--- EXERCISE ---
Give back exactly the lines of the material below, starting with the line with "3 | 18.94 |" and going on through the line with "-9.02 | 9.71 |".

[Start of section]

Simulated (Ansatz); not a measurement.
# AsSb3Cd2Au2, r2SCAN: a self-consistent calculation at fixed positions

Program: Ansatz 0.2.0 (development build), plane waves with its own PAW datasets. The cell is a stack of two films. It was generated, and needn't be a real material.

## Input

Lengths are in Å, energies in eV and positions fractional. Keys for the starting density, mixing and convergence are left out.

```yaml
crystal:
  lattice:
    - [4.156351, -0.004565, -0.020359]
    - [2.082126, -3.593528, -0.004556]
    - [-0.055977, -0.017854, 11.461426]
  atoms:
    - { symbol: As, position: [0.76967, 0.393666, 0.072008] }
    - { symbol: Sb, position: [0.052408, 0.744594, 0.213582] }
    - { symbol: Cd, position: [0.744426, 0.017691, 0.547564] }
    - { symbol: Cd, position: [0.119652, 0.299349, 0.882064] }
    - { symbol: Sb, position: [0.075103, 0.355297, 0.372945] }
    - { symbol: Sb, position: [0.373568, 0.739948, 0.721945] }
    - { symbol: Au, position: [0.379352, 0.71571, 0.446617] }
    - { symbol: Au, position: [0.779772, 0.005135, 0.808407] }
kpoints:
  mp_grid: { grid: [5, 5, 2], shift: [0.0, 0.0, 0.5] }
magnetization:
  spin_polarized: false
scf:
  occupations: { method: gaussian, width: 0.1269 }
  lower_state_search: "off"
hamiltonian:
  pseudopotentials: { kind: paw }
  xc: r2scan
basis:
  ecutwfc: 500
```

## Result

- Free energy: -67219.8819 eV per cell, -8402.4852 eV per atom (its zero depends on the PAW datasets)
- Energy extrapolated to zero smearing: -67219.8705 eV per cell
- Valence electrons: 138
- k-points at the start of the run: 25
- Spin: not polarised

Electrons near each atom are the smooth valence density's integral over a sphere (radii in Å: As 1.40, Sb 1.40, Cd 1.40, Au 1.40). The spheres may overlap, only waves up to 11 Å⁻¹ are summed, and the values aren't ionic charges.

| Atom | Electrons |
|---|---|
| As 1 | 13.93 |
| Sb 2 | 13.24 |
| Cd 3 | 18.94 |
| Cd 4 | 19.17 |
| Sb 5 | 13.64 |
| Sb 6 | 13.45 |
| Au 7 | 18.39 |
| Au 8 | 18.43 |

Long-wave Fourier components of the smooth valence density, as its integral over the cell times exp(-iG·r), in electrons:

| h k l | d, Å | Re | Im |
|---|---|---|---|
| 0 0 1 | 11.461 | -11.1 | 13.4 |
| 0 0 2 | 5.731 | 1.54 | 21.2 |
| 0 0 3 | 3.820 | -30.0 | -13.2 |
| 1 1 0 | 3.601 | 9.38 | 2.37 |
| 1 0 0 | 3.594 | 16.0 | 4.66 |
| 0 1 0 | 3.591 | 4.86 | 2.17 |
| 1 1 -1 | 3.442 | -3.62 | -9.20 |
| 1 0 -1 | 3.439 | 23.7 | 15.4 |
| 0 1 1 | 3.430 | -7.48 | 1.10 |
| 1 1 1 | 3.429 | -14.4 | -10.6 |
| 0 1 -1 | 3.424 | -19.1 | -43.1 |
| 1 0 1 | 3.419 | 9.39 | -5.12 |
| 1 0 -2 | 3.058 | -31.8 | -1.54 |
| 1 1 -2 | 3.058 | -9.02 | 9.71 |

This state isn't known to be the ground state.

[End of section]

--- RESULT ---
| Cd 3 | 18.94 |
| Cd 4 | 19.17 |
| Sb 5 | 13.64 |
| Sb 6 | 13.45 |
| Au 7 | 18.39 |
| Au 8 | 18.43 |

Long-wave Fourier components of the smooth valence density, as its integral over the cell times exp(-iG·r), in electrons:

| h k l | d, Å | Re | Im |
|---|---|---|---|
| 0 0 1 | 11.461 | -11.1 | 13.4 |
| 0 0 2 | 5.731 | 1.54 | 21.2 |
| 0 0 3 | 3.820 | -30.0 | -13.2 |
| 1 1 0 | 3.601 | 9.38 | 2.37 |
| 1 0 0 | 3.594 | 16.0 | 4.66 |
| 0 1 0 | 3.591 | 4.86 | 2.17 |
| 1 1 -1 | 3.442 | -3.62 | -9.20 |
| 1 0 -1 | 3.439 | 23.7 | 15.4 |
| 0 1 1 | 3.430 | -7.48 | 1.10 |
| 1 1 1 | 3.429 | -14.4 | -10.6 |
| 0 1 -1 | 3.424 | -19.1 | -43.1 |
| 1 0 1 | 3.419 | 9.39 | -5.12 |
| 1 0 -2 | 3.058 | -31.8 | -1.54 |
| 1 1 -2 | 3.058 | -9.02 | 9.71 |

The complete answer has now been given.